Each line below must be printed again exactly.

⟨

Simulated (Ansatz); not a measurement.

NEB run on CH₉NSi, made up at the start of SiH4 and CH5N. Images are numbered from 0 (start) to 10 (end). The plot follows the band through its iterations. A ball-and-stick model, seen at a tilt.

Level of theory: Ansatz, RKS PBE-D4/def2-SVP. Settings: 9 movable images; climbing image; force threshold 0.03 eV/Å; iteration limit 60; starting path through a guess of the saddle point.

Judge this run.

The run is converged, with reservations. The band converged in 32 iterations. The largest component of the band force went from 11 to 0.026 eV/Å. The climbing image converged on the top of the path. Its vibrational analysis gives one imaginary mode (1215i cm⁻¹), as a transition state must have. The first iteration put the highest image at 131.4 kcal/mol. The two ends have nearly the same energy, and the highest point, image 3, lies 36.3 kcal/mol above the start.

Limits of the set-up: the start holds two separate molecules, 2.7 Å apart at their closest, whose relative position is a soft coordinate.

⟩

### WRITTEN RESPONSE
Simulated (Ansatz); not a measurement.

NEB run on CH₉NSi, made up at the start of SiH4 and CH5N. Images are numbered from 0 (start) to 10 (end). The plot follows the band through its iterations. A ball-and-stick model, seen at a tilt.

Level of theory: Ansatz, RKS PBE-D4/def2-SVP. Settings: 9 movable images; climbing image; force threshold 0.03 eV/Å; iteration limit 60; starting path through a guess of the saddle point.

Judge this run.

The run is converged, with reservations. The band converged in 32 iterations. The largest component of the band force went from 11 to 0.026 eV/Å. The climbing image converged on the top of the path. Its vibrational analysis gives one imaginary mode (1215i cm⁻¹), as a transition state must have. The first iteration put the highest image at 131.4 kcal/mol. The two ends have nearly the same energy, and the highest point, image 3, lies 36.3 kcal/mol above the start.

Limits of the set-up: the start holds two separate molecules, 2.7 Å apart at their closest, whose relative position is a soft coordinate.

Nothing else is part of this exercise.